_ASSIGNED TASK_
Below are the records; give again exactly the line with "330 358 358 |", the line with "331 342 344 |", and each line that lies between them, and nothing besides.

BEGIN PROVIDED DATA

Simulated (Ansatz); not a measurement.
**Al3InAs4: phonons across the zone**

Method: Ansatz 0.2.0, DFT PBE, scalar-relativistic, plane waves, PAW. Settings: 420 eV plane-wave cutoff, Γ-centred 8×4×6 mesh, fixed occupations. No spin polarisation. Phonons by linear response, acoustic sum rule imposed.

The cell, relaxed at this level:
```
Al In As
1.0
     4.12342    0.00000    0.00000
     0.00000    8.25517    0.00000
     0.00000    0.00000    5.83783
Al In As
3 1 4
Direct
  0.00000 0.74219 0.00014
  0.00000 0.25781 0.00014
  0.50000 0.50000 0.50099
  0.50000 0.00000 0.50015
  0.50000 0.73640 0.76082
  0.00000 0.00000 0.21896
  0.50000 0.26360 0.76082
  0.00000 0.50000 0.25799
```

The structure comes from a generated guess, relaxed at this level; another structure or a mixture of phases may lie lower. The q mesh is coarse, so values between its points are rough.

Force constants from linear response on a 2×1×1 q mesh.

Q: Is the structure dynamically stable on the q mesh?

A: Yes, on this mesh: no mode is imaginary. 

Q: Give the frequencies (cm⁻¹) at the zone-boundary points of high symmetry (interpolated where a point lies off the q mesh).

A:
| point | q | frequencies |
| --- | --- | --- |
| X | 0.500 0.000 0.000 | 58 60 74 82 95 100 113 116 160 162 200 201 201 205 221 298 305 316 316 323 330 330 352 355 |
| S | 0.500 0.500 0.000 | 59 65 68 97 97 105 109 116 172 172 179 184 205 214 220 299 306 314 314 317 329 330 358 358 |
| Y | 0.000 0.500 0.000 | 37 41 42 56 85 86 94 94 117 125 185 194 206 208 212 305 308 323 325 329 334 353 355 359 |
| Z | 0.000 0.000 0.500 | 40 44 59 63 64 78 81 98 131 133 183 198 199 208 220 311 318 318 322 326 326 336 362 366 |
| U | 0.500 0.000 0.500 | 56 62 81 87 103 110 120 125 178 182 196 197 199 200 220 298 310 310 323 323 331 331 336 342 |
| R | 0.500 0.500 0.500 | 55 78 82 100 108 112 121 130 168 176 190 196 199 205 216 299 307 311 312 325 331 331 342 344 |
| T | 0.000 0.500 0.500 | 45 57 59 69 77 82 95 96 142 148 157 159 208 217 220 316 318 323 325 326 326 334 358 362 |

END PROVIDED DATA

_TASK SOLUTION_
| S | 0.500 0.500 0.000 | 59 65 68 97 97 105 109 116 172 172 179 184 205 214 220 299 306 314 314 317 329 330 358 358 |
| Y | 0.000 0.500 0.000 | 37 41 42 56 85 86 94 94 117 125 185 194 206 208 212 305 308 323 325 329 334 353 355 359 |
| Z | 0.000 0.000 0.500 | 40 44 59 63 64 78 81 98 131 133 183 198 199 208 220 311 318 318 322 326 326 336 362 366 |
| U | 0.500 0.000 0.500 | 56 62 81 87 103 110 120 125 178 182 196 197 199 200 220 298 310 310 323 323 331 331 336 342 |
| R | 0.500 0.500 0.500 | 55 78 82 100 108 112 121 130 168 176 190 196 199 205 216 299 307 311 312 325 331 331 342 344 |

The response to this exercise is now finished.